#### [Work order]
Retype the listing exactly, so that the copy matches it line for line.

#### [Given data]
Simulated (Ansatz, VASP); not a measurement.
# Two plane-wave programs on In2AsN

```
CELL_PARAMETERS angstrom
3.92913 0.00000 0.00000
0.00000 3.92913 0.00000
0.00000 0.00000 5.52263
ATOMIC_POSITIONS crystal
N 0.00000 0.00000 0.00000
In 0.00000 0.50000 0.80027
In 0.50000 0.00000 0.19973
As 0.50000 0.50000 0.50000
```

#### [Exercise response]
Simulated (Ansatz, VASP); not a measurement.
# Two plane-wave programs on In2AsN

```
CELL_PARAMETERS angstrom
3.92913 0.00000 0.00000
0.00000 3.92913 0.00000
0.00000 0.00000 5.52263
ATOMIC_POSITIONS crystal
N 0.00000 0.00000 0.00000
In 0.00000 0.50000 0.80027
In 0.50000 0.00000 0.19973
As 0.50000 0.50000 0.50000
```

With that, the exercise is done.